* [WORK ITEM] Send every record back word for word.

* [EXTRACTED INFORMATION]
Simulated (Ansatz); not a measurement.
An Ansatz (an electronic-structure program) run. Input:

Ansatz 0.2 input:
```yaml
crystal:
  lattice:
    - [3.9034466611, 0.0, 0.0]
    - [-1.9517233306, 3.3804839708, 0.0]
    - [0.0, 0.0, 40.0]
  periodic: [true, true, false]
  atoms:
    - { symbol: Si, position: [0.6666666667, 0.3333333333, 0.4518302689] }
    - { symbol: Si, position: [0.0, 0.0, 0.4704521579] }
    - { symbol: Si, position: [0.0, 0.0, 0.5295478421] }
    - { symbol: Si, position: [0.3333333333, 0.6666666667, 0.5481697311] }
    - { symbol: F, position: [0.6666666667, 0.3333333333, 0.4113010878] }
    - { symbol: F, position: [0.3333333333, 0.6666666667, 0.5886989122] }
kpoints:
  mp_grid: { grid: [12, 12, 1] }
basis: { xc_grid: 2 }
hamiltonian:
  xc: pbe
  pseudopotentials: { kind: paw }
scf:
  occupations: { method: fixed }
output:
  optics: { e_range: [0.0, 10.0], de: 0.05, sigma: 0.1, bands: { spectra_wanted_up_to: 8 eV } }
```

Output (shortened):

* [ANSWER SECTION]
Simulated (Ansatz); not a measurement.
An Ansatz (an electronic-structure program) run. Input:

Ansatz 0.2 input:
```yaml
crystal:
  lattice:
    - [3.9034466611, 0.0, 0.0]
    - [-1.9517233306, 3.3804839708, 0.0]
    - [0.0, 0.0, 40.0]
  periodic: [true, true, false]
  atoms:
    - { symbol: Si, position: [0.6666666667, 0.3333333333, 0.4518302689] }
    - { symbol: Si, position: [0.0, 0.0, 0.4704521579] }
    - { symbol: Si, position: [0.0, 0.0, 0.5295478421] }
    - { symbol: Si, position: [0.3333333333, 0.6666666667, 0.5481697311] }
    - { symbol: F, position: [0.6666666667, 0.3333333333, 0.4113010878] }
    - { symbol: F, position: [0.3333333333, 0.6666666667, 0.5886989122] }
kpoints:
  mp_grid: { grid: [12, 12, 1] }
basis: { xc_grid: 2 }
hamiltonian:
  xc: pbe
  pseudopotentials: { kind: paw }
scf:
  occupations: { method: fixed }
output:
  optics: { e_range: [0.0, 10.0], de: 0.05, sigma: 0.1, bands: { spectra_wanted_up_to: 8 eV } }
```

Output (shortened):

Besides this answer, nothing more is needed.